------------------------------------
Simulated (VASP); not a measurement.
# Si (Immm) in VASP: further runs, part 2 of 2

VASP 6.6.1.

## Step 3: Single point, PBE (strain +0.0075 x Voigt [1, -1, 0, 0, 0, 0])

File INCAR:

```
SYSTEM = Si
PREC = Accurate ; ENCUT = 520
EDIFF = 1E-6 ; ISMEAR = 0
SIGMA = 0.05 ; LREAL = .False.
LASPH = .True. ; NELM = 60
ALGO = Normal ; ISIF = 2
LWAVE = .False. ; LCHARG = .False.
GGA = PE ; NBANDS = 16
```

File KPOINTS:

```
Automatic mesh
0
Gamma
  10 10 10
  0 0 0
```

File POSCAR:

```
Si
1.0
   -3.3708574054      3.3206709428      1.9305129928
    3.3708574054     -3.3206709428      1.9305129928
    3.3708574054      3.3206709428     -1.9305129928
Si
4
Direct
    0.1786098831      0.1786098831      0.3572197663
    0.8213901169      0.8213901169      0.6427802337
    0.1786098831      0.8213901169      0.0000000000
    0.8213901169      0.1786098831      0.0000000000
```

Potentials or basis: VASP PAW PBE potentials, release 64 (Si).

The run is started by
------------------------------------

Activity:
The answer must be the same records, repeated exactly and in full.

Written response:
Simulated (VASP); not a measurement.
# Si (Immm) in VASP: further runs, part 2 of 2

VASP 6.6.1.

## Step 3: Single point, PBE (strain +0.0075 x Voigt [1, -1, 0, 0, 0, 0])

File INCAR:

```
SYSTEM = Si
PREC = Accurate ; ENCUT = 520
EDIFF = 1E-6 ; ISMEAR = 0
SIGMA = 0.05 ; LREAL = .False.
LASPH = .True. ; NELM = 60
ALGO = Normal ; ISIF = 2
LWAVE = .False. ; LCHARG = .False.
GGA = PE ; NBANDS = 16
```

File KPOINTS:

```
Automatic mesh
0
Gamma
  10 10 10
  0 0 0
```

File POSCAR:

```
Si
1.0
   -3.3708574054      3.3206709428      1.9305129928
    3.3708574054     -3.3206709428      1.9305129928
    3.3708574054      3.3206709428     -1.9305129928
Si
4
Direct
    0.1786098831      0.1786098831      0.3572197663
    0.8213901169      0.8213901169      0.6427802337
    0.1786098831      0.8213901169      0.0000000000
    0.8213901169      0.1786098831      0.0000000000
```

Potentials or basis: VASP PAW PBE potentials, release 64 (Si).

The run is started by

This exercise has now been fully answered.